▸ **Required action**
Please give back word for word the lines of the material below between the line containing "A run of Ansatz" and the line containing "Q: How long", inclusive.

▸ **Material shown**
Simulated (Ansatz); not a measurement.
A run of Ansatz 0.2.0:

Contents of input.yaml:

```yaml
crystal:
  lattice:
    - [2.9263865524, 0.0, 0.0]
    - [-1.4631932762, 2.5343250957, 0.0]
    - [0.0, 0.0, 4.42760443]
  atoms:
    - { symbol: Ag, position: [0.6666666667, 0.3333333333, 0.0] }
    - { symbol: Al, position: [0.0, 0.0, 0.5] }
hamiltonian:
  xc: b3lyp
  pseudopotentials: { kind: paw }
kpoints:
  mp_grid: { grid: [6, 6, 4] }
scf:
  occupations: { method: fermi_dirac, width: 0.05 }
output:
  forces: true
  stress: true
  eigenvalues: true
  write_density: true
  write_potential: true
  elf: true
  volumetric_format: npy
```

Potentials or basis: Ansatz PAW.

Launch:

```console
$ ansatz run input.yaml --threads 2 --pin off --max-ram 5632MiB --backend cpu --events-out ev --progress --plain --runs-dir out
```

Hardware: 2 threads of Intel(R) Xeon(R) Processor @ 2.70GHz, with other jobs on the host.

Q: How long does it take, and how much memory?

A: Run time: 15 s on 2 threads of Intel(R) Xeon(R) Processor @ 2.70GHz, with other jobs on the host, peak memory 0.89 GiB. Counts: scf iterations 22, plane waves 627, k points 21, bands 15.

▸ **Response box**
A run of Ansatz 0.2.0:

Contents of input.yaml:

```yaml
crystal:
  lattice:
    - [2.9263865524, 0.0, 0.0]
    - [-1.4631932762, 2.5343250957, 0.0]
    - [0.0, 0.0, 4.42760443]
  atoms:
    - { symbol: Ag, position: [0.6666666667, 0.3333333333, 0.0] }
    - { symbol: Al, position: [0.0, 0.0, 0.5] }
hamiltonian:
  xc: b3lyp
  pseudopotentials: { kind: paw }
kpoints:
  mp_grid: { grid: [6, 6, 4] }
scf:
  occupations: { method: fermi_dirac, width: 0.05 }
output:
  forces: true
  stress: true
  eigenvalues: true
  write_density: true
  write_potential: true
  elf: true
  volumetric_format: npy
```

Potentials or basis: Ansatz PAW.

Launch:

```console
$ ansatz run input.yaml --threads 2 --pin off --max-ram 5632MiB --backend cpu --events-out ev --progress --plain --runs-dir out
```

Hardware: 2 threads of Intel(R) Xeon(R) Processor @ 2.70GHz, with other jobs on the host.

Q: How long does it take, and how much memory?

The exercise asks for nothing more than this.